++++ SOURCE DATA
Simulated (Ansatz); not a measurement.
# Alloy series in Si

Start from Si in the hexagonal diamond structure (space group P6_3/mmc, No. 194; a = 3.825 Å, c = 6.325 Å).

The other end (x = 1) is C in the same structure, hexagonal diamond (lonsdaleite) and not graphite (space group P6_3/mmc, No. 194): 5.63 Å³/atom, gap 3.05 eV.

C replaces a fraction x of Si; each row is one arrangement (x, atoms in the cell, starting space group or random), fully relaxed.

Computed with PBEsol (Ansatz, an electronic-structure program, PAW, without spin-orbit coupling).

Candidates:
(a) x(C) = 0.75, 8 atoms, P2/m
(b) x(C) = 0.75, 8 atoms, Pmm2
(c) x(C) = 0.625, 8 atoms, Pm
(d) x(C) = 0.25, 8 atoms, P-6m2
++++++++

* _WORK REQUEST_: Copy every record verbatim.

* _EXPECTED ANSWER_:
Simulated (Ansatz); not a measurement.
# Alloy series in Si

Start from Si in the hexagonal diamond structure (space group P6_3/mmc, No. 194; a = 3.825 Å, c = 6.325 Å).

The other end (x = 1) is C in the same structure, hexagonal diamond (lonsdaleite) and not graphite (space group P6_3/mmc, No. 194): 5.63 Å³/atom, gap 3.05 eV.

C replaces a fraction x of Si; each row is one arrangement (x, atoms in the cell, starting space group or random), fully relaxed.

Computed with PBEsol (Ansatz, an electronic-structure program, PAW, without spin-orbit coupling).

Candidates:
(a) x(C) = 0.75, 8 atoms, P2/m
(b) x(C) = 0.75, 8 atoms, Pmm2
(c) x(C) = 0.625, 8 atoms, Pm
(d) x(C) = 0.25, 8 atoms, P-6m2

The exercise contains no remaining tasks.